ACTION ITEM:
Return every line below exactly as written.

EXCERPTED DATA:
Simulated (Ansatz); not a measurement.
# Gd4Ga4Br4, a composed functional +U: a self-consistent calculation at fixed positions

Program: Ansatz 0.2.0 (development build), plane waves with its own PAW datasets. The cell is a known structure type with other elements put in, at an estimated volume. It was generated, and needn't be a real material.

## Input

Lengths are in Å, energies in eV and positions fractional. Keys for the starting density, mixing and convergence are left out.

TASK RESULT:
Simulated (Ansatz); not a measurement.
# Gd4Ga4Br4, a composed functional +U: a self-consistent calculation at fixed positions

Program: Ansatz 0.2.0 (development build), plane waves with its own PAW datasets. The cell is a known structure type with other elements put in, at an estimated volume. It was generated, and needn't be a real material.

## Input

Lengths are in Å, energies in eV and positions fractional. Keys for the starting density, mixing and convergence are left out.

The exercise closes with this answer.